+ + + + +

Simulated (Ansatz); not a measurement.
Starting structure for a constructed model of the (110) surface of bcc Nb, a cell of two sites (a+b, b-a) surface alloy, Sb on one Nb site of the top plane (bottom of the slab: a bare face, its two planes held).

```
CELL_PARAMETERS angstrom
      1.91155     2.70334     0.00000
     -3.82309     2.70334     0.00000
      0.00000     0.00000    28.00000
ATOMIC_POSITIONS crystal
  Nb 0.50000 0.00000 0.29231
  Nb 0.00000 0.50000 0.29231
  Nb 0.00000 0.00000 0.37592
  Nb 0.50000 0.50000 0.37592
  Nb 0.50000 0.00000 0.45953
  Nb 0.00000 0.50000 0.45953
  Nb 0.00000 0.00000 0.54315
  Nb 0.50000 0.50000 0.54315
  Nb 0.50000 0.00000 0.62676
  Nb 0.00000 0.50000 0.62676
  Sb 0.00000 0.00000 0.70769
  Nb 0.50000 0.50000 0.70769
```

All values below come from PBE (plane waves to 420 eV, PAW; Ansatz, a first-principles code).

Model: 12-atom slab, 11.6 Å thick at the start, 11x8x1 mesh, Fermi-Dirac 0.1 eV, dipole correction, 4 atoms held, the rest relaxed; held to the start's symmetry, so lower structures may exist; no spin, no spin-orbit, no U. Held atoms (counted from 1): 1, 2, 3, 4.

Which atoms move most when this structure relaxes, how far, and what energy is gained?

+ + + + +

• [Work request] A word-for-word copy of the entries, from the first line through the line containing "All values below", is the whole answer.

• [Answer area]
Simulated (Ansatz); not a measurement.
Starting structure for a constructed model of the (110) surface of bcc Nb, a cell of two sites (a+b, b-a) surface alloy, Sb on one Nb site of the top plane (bottom of the slab: a bare face, its two planes held).

```
CELL_PARAMETERS angstrom
      1.91155     2.70334     0.00000
     -3.82309     2.70334     0.00000
      0.00000     0.00000    28.00000
ATOMIC_POSITIONS crystal
  Nb 0.50000 0.00000 0.29231
  Nb 0.00000 0.50000 0.29231
  Nb 0.00000 0.00000 0.37592
  Nb 0.50000 0.50000 0.37592
  Nb 0.50000 0.00000 0.45953
  Nb 0.00000 0.50000 0.45953
  Nb 0.00000 0.00000 0.54315
  Nb 0.50000 0.50000 0.54315
  Nb 0.50000 0.00000 0.62676
  Nb 0.00000 0.50000 0.62676
  Sb 0.00000 0.00000 0.70769
  Nb 0.50000 0.50000 0.70769
```

All values below come from PBE (plane waves to 420 eV, PAW; Ansatz, a first-principles code).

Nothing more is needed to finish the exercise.